** Supplied material follows **

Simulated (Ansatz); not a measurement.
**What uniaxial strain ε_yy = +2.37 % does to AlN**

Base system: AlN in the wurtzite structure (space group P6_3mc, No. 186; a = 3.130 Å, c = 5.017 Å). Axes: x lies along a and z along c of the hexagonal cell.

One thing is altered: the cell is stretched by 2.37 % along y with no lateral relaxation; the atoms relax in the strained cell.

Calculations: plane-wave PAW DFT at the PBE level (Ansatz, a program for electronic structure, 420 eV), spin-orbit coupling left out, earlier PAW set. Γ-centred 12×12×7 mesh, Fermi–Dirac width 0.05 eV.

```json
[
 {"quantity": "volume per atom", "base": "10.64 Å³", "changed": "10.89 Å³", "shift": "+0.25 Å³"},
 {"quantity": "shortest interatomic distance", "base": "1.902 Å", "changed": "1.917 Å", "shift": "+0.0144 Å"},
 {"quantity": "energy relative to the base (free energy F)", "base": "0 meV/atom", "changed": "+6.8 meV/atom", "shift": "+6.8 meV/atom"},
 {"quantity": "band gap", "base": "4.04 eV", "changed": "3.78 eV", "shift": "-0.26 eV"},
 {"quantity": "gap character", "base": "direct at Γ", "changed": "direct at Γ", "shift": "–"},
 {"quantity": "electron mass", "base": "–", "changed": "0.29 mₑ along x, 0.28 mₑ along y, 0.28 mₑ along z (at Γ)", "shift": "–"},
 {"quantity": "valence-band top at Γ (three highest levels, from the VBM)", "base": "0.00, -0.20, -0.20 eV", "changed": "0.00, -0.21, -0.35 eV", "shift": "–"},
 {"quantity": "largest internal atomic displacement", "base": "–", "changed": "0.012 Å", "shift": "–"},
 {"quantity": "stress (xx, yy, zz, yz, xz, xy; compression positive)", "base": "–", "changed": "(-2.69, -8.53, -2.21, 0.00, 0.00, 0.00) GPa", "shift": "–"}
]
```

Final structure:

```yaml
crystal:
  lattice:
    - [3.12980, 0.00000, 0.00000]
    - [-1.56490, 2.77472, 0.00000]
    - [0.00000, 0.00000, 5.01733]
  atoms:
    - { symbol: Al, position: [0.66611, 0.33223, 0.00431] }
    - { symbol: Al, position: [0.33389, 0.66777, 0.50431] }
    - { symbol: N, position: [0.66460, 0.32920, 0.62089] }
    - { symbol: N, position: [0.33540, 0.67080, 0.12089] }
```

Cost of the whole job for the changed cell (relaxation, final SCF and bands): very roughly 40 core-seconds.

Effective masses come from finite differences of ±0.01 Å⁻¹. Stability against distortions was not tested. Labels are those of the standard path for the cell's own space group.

** End of Supplied material **

> _Assigned task_
The response must repeat exactly the lines from the top of the material through the line containing "Base system: AlN", both included, with no other output.

> _Task solution_
Simulated (Ansatz); not a measurement.
**What uniaxial strain ε_yy = +2.37 % does to AlN**

Base system: AlN in the wurtzite structure (space group P6_3mc, No. 186; a = 3.130 Å, c = 5.017 Å). Axes: x lies along a and z along c of the hexagonal cell.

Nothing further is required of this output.